Information shown =
.....
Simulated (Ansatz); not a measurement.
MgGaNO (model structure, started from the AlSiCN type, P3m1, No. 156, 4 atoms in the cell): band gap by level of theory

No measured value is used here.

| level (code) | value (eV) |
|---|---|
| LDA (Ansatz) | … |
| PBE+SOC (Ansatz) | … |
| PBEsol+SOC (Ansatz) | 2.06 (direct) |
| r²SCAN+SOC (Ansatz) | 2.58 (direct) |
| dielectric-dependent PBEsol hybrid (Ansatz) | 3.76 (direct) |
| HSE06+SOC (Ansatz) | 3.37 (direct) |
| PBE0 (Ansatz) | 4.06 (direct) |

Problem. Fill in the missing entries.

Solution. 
.....

Brief =
Every record shown above must be echoed exactly.

Problem solution =
Simulated (Ansatz); not a measurement.
MgGaNO (model structure, started from the AlSiCN type, P3m1, No. 156, 4 atoms in the cell): band gap by level of theory

No measured value is used here.

| level (code) | value (eV) |
|---|---|
| LDA (Ansatz) | … |
| PBE+SOC (Ansatz) | … |
| PBEsol+SOC (Ansatz) | 2.06 (direct) |
| r²SCAN+SOC (Ansatz) | 2.58 (direct) |
| dielectric-dependent PBEsol hybrid (Ansatz) | 3.76 (direct) |
| HSE06+SOC (Ansatz) | 3.37 (direct) |
| PBE0 (Ansatz) | 4.06 (direct) |

Problem. Fill in the missing entries.

Solution. 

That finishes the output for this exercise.